[Dataset entries Boundary: Start]

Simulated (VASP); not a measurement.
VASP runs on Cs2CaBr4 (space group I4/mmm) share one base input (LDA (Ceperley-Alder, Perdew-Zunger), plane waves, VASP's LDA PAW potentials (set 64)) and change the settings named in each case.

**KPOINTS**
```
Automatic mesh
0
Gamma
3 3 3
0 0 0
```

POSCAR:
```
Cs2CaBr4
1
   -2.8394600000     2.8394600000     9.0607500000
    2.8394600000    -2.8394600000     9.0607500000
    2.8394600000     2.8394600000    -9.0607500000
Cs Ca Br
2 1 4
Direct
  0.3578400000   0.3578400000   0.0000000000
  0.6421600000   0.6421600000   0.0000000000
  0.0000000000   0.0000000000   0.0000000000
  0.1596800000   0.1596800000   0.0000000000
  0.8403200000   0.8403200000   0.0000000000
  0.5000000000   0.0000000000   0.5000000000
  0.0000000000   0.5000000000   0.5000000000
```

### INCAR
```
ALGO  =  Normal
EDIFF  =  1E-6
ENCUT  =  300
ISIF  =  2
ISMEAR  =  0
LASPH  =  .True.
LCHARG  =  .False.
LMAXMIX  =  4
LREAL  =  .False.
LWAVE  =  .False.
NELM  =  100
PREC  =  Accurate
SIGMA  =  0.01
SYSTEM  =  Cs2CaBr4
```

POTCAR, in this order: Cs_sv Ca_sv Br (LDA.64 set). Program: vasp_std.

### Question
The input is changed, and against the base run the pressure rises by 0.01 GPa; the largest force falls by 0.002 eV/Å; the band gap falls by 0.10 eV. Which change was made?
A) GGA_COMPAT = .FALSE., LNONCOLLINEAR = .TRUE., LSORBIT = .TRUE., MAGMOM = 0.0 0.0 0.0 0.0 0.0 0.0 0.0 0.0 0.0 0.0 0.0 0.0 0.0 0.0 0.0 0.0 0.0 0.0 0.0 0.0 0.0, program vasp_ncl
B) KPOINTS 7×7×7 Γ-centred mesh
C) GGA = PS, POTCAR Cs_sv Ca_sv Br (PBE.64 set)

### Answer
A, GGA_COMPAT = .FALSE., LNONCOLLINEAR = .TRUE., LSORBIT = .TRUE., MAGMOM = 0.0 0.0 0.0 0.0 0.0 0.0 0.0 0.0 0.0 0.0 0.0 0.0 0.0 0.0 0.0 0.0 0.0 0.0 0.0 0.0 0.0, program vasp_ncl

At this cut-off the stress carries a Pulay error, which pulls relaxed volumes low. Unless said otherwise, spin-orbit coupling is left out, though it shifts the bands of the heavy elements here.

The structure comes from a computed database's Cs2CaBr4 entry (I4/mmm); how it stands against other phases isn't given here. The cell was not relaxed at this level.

[Dataset entries Boundary: End]

__Work instruction__. Every line from the top of the material through the line containing "### Question" must be transcribed exactly, and no other line may appear.

__Solution__.
Simulated (VASP); not a measurement.
VASP runs on Cs2CaBr4 (space group I4/mmm) share one base input (LDA (Ceperley-Alder, Perdew-Zunger), plane waves, VASP's LDA PAW potentials (set 64)) and change the settings named in each case.

**KPOINTS**
```
Automatic mesh
0
Gamma
3 3 3
0 0 0
```

POSCAR:
```
Cs2CaBr4
1
   -2.8394600000     2.8394600000     9.0607500000
    2.8394600000    -2.8394600000     9.0607500000
    2.8394600000     2.8394600000    -9.0607500000
Cs Ca Br
2 1 4
Direct
  0.3578400000   0.3578400000   0.0000000000
  0.6421600000   0.6421600000   0.0000000000
  0.0000000000   0.0000000000   0.0000000000
  0.1596800000   0.1596800000   0.0000000000
  0.8403200000   0.8403200000   0.0000000000
  0.5000000000   0.0000000000   0.5000000000
  0.0000000000   0.5000000000   0.5000000000
```

### INCAR
```
ALGO  =  Normal
EDIFF  =  1E-6
ENCUT  =  300
ISIF  =  2
ISMEAR  =  0
LASPH  =  .True.
LCHARG  =  .False.
LMAXMIX  =  4
LREAL  =  .False.
LWAVE  =  .False.
NELM  =  100
PREC  =  Accurate
SIGMA  =  0.01
SYSTEM  =  Cs2CaBr4
```

POTCAR, in this order: Cs_sv Ca_sv Br (LDA.64 set). Program: vasp_std.

### Question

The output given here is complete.